* * * * * * *

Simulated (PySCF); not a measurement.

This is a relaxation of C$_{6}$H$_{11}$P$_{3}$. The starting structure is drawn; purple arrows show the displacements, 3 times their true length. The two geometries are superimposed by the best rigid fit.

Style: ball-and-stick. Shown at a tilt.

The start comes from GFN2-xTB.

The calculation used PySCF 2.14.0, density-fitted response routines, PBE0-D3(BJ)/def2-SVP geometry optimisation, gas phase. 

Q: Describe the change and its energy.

* * * * * * *

> _Task item_
Write the records out again, character for character.

> _Answer area_
Simulated (PySCF); not a measurement.

This is a relaxation of C$_{6}$H$_{11}$P$_{3}$. The starting structure is drawn; purple arrows show the displacements, 3 times their true length. The two geometries are superimposed by the best rigid fit.

Style: ball-and-stick. Shown at a tilt.

The start comes from GFN2-xTB.

The calculation used PySCF 2.14.0, density-fitted response routines, PBE0-D3(BJ)/def2-SVP geometry optimisation, gas phase. 

Q: Describe the change and its energy.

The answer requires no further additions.